## [Work request]
Search the listing below for the line containing "Valence states are taken as typed.". From there through the line containing "Ca+2 97 %, CaSO4 2.9 % of the Ca.", transcribe every line exactly, both ends included.

## [Provided records]
/---

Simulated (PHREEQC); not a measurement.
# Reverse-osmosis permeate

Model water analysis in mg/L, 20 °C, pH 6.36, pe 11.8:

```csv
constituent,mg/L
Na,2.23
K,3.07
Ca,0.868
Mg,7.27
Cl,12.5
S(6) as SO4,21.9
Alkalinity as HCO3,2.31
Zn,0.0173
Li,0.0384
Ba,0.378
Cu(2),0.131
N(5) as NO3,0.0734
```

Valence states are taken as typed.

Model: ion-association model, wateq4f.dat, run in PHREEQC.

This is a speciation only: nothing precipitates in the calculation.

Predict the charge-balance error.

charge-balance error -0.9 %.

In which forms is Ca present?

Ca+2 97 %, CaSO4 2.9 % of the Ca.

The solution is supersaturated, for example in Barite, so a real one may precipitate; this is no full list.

\---

## [Response box]
Valence states are taken as typed.

Model: ion-association model, wateq4f.dat, run in PHREEQC.

This is a speciation only: nothing precipitates in the calculation.

Predict the charge-balance error.

charge-balance error -0.9 %.

In which forms is Ca present?

Ca+2 97 %, CaSO4 2.9 % of the Ca.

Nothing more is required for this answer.